Work task → Write out the material in full, matching each line exactly.

Entries supplied →
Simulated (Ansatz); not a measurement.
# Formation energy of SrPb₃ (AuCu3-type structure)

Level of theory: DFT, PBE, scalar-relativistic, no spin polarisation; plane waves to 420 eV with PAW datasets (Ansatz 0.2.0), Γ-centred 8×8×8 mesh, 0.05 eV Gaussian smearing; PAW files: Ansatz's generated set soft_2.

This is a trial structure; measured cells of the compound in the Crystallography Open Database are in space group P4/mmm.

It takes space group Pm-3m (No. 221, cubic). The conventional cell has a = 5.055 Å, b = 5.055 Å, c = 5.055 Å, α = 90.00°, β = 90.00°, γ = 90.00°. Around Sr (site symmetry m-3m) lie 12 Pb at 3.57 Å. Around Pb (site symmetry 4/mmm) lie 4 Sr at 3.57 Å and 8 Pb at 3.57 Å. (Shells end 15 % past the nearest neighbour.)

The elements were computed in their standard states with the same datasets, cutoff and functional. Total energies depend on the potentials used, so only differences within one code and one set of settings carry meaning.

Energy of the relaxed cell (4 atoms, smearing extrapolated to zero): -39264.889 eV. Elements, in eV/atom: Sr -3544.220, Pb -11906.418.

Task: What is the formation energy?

Written response →
Simulated (Ansatz); not a measurement.
# Formation energy of SrPb₃ (AuCu3-type structure)

Level of theory: DFT, PBE, scalar-relativistic, no spin polarisation; plane waves to 420 eV with PAW datasets (Ansatz 0.2.0), Γ-centred 8×8×8 mesh, 0.05 eV Gaussian smearing; PAW files: Ansatz's generated set soft_2.

This is a trial structure; measured cells of the compound in the Crystallography Open Database are in space group P4/mmm.

It takes space group Pm-3m (No. 221, cubic). The conventional cell has a = 5.055 Å, b = 5.055 Å, c = 5.055 Å, α = 90.00°, β = 90.00°, γ = 90.00°. Around Sr (site symmetry m-3m) lie 12 Pb at 3.57 Å. Around Pb (site symmetry 4/mmm) lie 4 Sr at 3.57 Å and 8 Pb at 3.57 Å. (Shells end 15 % past the nearest neighbour.)

The elements were computed in their standard states with the same datasets, cutoff and functional. Total energies depend on the potentials used, so only differences within one code and one set of settings carry meaning.

Energy of the relaxed cell (4 atoms, smearing extrapolated to zero): -39264.889 eV. Elements, in eV/atom: Sr -3544.220, Pb -11906.418.

Task: What is the formation energy?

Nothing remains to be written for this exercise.